→ Records supplied:
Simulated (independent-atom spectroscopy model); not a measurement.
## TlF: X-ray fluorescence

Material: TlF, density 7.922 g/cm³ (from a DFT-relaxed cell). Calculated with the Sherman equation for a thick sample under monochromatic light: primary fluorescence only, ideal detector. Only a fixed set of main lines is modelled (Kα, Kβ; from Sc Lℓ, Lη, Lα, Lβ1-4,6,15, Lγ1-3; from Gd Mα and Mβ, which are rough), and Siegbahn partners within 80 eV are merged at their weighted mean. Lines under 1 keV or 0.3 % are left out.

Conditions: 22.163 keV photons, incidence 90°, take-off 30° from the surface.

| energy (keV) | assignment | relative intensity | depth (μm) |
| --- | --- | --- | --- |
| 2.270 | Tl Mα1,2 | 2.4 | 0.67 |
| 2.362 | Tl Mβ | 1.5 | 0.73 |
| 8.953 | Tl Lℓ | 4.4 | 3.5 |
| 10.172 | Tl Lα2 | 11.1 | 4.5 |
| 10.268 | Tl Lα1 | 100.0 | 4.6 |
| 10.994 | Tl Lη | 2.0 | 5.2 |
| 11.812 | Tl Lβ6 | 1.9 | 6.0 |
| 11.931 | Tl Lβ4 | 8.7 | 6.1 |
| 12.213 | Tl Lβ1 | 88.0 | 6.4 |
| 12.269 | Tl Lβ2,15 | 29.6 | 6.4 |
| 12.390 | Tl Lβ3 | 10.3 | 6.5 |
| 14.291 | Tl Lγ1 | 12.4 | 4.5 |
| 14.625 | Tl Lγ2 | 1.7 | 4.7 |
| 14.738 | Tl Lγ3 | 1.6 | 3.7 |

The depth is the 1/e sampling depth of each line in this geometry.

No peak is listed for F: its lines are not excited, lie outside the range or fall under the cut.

→ Task item: From the first line of the material above down to the line with "The depth is", output each line exactly; include both of those lines and add no others.

→ Task output:
Simulated (independent-atom spectroscopy model); not a measurement.
## TlF: X-ray fluorescence

Material: TlF, density 7.922 g/cm³ (from a DFT-relaxed cell). Calculated with the Sherman equation for a thick sample under monochromatic light: primary fluorescence only, ideal detector. Only a fixed set of main lines is modelled (Kα, Kβ; from Sc Lℓ, Lη, Lα, Lβ1-4,6,15, Lγ1-3; from Gd Mα and Mβ, which are rough), and Siegbahn partners within 80 eV are merged at their weighted mean. Lines under 1 keV or 0.3 % are left out.

Conditions: 22.163 keV photons, incidence 90°, take-off 30° from the surface.

| energy (keV) | assignment | relative intensity | depth (μm) |
| --- | --- | --- | --- |
| 2.270 | Tl Mα1,2 | 2.4 | 0.67 |
| 2.362 | Tl Mβ | 1.5 | 0.73 |
| 8.953 | Tl Lℓ | 4.4 | 3.5 |
| 10.172 | Tl Lα2 | 11.1 | 4.5 |
| 10.268 | Tl Lα1 | 100.0 | 4.6 |
| 10.994 | Tl Lη | 2.0 | 5.2 |
| 11.812 | Tl Lβ6 | 1.9 | 6.0 |
| 11.931 | Tl Lβ4 | 8.7 | 6.1 |
| 12.213 | Tl Lβ1 | 88.0 | 6.4 |
| 12.269 | Tl Lβ2,15 | 29.6 | 6.4 |
| 12.390 | Tl Lβ3 | 10.3 | 6.5 |
| 14.291 | Tl Lγ1 | 12.4 | 4.5 |
| 14.625 | Tl Lγ2 | 1.7 | 4.7 |
| 14.738 | Tl Lγ3 | 1.6 | 3.7 |

The depth is the 1/e sampling depth of each line in this geometry.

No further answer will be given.